#####

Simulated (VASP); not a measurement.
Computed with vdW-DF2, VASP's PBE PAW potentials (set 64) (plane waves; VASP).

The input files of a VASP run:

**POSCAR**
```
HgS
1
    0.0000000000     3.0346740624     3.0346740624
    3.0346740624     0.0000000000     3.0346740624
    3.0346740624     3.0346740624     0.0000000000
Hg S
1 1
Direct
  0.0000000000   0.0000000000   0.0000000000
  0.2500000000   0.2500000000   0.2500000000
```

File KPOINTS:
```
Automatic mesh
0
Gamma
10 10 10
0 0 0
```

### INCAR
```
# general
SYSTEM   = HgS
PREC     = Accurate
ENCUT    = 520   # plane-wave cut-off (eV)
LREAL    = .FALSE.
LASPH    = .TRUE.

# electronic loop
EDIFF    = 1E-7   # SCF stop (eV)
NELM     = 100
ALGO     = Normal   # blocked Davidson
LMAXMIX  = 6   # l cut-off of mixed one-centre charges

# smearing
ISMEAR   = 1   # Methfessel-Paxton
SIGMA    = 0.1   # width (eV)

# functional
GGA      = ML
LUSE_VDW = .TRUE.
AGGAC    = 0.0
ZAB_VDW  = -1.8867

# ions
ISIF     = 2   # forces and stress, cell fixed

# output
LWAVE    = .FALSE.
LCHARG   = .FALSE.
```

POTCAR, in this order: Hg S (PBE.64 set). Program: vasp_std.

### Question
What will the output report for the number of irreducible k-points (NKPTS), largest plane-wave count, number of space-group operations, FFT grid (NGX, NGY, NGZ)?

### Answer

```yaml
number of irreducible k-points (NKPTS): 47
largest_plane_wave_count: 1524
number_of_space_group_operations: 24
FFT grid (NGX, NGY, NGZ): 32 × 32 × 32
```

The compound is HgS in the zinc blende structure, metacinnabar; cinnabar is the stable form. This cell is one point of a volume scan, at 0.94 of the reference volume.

#####

» **ACTION ITEM**:
Please, starting with the first line of the material above, write out each line exactly and finish on the line that includes "### Question".

» **ANSWER BOX**:
Simulated (VASP); not a measurement.
Computed with vdW-DF2, VASP's PBE PAW potentials (set 64) (plane waves; VASP).

The input files of a VASP run:

**POSCAR**
```
HgS
1
    0.0000000000     3.0346740624     3.0346740624
    3.0346740624     0.0000000000     3.0346740624
    3.0346740624     3.0346740624     0.0000000000
Hg S
1 1
Direct
  0.0000000000   0.0000000000   0.0000000000
  0.2500000000   0.2500000000   0.2500000000
```

File KPOINTS:
```
Automatic mesh
0
Gamma
10 10 10
0 0 0
```

### INCAR
```
# general
SYSTEM   = HgS
PREC     = Accurate
ENCUT    = 520   # plane-wave cut-off (eV)
LREAL    = .FALSE.
LASPH    = .TRUE.

# electronic loop
EDIFF    = 1E-7   # SCF stop (eV)
NELM     = 100
ALGO     = Normal   # blocked Davidson
LMAXMIX  = 6   # l cut-off of mixed one-centre charges

# smearing
ISMEAR   = 1   # Methfessel-Paxton
SIGMA    = 0.1   # width (eV)

# functional
GGA      = ML
LUSE_VDW = .TRUE.
AGGAC    = 0.0
ZAB_VDW  = -1.8867

# ions
ISIF     = 2   # forces and stress, cell fixed

# output
LWAVE    = .FALSE.
LCHARG   = .FALSE.
```

POTCAR, in this order: Hg S (PBE.64 set). Program: vasp_std.

### Question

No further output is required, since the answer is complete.